Data section -
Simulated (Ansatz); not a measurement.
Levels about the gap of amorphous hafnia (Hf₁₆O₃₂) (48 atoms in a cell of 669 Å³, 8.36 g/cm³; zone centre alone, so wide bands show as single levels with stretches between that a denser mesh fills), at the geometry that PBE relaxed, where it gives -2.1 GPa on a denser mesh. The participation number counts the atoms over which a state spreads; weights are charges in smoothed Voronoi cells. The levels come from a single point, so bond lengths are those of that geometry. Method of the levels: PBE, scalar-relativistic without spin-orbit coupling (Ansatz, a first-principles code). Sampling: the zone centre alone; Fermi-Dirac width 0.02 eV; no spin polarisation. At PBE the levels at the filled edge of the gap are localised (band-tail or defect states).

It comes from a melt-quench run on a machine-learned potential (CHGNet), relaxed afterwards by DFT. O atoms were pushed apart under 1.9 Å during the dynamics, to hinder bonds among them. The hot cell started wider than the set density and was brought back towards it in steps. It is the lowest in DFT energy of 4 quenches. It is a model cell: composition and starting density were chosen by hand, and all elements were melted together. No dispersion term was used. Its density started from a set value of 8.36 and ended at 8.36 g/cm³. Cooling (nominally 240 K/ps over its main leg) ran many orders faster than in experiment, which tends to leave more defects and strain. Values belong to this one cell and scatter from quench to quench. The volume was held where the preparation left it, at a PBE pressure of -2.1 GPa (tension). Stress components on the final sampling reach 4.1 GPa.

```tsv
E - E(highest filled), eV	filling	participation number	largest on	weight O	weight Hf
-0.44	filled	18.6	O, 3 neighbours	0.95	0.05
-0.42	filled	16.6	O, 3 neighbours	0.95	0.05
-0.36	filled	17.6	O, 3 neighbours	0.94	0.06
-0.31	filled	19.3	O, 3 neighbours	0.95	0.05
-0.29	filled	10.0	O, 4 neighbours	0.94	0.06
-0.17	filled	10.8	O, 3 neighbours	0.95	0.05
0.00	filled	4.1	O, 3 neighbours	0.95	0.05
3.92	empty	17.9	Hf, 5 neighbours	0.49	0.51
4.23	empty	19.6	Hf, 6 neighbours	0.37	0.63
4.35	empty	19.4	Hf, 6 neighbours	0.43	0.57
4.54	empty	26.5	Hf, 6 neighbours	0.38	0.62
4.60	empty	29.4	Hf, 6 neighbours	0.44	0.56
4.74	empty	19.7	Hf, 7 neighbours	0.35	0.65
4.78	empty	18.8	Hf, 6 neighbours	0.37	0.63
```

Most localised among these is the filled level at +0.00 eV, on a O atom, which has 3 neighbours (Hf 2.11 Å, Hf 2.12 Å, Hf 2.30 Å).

Requirement - Every line from the top of the material through the line containing "Levels about the" must be transcribed exactly, and no other line may appear.

Written reply -
Simulated (Ansatz); not a measurement.
Levels about the gap of amorphous hafnia (Hf₁₆O₃₂) (48 atoms in a cell of 669 Å³, 8.36 g/cm³; zone centre alone, so wide bands show as single levels with stretches between that a denser mesh fills), at the geometry that PBE relaxed, where it gives -2.1 GPa on a denser mesh. The participation number counts the atoms over which a state spreads; weights are charges in smoothed Voronoi cells. The levels come from a single point, so bond lengths are those of that geometry. Method of the levels: PBE, scalar-relativistic without spin-orbit coupling (Ansatz, a first-principles code). Sampling: the zone centre alone; Fermi-Dirac width 0.02 eV; no spin polarisation. At PBE the levels at the filled edge of the gap are localised (band-tail or defect states).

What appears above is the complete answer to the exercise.